> REQUIRED ACTION
Can the data below be set down again exactly, line for line?

> DATA
______
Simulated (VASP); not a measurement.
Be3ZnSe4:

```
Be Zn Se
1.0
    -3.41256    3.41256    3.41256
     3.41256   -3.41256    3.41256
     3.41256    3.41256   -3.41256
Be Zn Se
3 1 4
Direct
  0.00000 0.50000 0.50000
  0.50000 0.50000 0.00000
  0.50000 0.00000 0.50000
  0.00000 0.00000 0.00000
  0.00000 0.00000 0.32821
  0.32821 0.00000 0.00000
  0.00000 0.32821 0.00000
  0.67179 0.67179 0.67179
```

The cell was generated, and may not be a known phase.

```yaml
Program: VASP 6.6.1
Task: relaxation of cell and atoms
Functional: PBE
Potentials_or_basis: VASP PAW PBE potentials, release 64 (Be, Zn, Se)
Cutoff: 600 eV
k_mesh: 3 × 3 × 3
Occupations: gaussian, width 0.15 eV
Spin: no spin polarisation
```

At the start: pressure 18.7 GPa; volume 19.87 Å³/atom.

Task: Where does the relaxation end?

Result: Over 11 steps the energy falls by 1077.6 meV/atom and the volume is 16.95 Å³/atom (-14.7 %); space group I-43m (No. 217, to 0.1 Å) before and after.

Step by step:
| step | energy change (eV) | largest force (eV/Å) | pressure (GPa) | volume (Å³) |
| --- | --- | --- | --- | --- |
______

> PROBLEM SOLUTION
Simulated (VASP); not a measurement.
Be3ZnSe4:

```
Be Zn Se
1.0
    -3.41256    3.41256    3.41256
     3.41256   -3.41256    3.41256
     3.41256    3.41256   -3.41256
Be Zn Se
3 1 4
Direct
  0.00000 0.50000 0.50000
  0.50000 0.50000 0.00000
  0.50000 0.00000 0.50000
  0.00000 0.00000 0.00000
  0.00000 0.00000 0.32821
  0.32821 0.00000 0.00000
  0.00000 0.32821 0.00000
  0.67179 0.67179 0.67179
```

The cell was generated, and may not be a known phase.

```yaml
Program: VASP 6.6.1
Task: relaxation of cell and atoms
Functional: PBE
Potentials_or_basis: VASP PAW PBE potentials, release 64 (Be, Zn, Se)
Cutoff: 600 eV
k_mesh: 3 × 3 × 3
Occupations: gaussian, width 0.15 eV
Spin: no spin polarisation
```

At the start: pressure 18.7 GPa; volume 19.87 Å³/atom.

Task: Where does the relaxation end?

Result: Over 11 steps the energy falls by 1077.6 meV/atom and the volume is 16.95 Å³/atom (-14.7 %); space group I-43m (No. 217, to 0.1 Å) before and after.

Step by step:
| step | energy change (eV) | largest force (eV/Å) | pressure (GPa) | volume (Å³) |
| --- | --- | --- | --- | --- |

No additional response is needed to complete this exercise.